RECORDED DATA:
☆ ☆ ☆ ☆ ☆

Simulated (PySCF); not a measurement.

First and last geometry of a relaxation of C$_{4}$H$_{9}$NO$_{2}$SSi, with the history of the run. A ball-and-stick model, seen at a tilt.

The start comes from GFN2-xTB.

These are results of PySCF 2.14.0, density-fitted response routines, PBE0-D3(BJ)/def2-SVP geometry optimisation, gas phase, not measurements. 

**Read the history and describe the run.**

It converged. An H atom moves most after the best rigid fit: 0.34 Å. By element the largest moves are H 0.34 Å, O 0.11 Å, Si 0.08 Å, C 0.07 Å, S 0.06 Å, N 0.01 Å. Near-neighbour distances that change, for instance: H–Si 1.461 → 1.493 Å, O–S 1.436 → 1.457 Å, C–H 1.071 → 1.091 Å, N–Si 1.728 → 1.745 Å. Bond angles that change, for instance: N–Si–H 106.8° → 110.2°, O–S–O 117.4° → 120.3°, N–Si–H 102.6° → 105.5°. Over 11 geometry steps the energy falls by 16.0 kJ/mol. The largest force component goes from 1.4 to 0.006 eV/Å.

☆ ☆ ☆ ☆ ☆

ACTION ITEM: Reproduce verbatim the lines above, from the line with "First and last" through the line with "describe the run.**".

TASK SOLUTION:
First and last geometry of a relaxation of C$_{4}$H$_{9}$NO$_{2}$SSi, with the history of the run. A ball-and-stick model, seen at a tilt.

The start comes from GFN2-xTB.

These are results of PySCF 2.14.0, density-fitted response routines, PBE0-D3(BJ)/def2-SVP geometry optimisation, gas phase, not measurements. 

**Read the history and describe the run.**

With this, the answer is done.